*** Opening DATASET EXTRACT ***

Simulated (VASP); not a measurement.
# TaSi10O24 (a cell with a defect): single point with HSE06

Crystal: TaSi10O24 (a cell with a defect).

*** Closing DATASET EXTRACT ***

ACTION ITEM — Reproduce the material above, every line of it, exactly.

TASK OUTPUT —
Simulated (VASP); not a measurement.
# TaSi10O24 (a cell with a defect): single point with HSE06

Crystal: TaSi10O24 (a cell with a defect).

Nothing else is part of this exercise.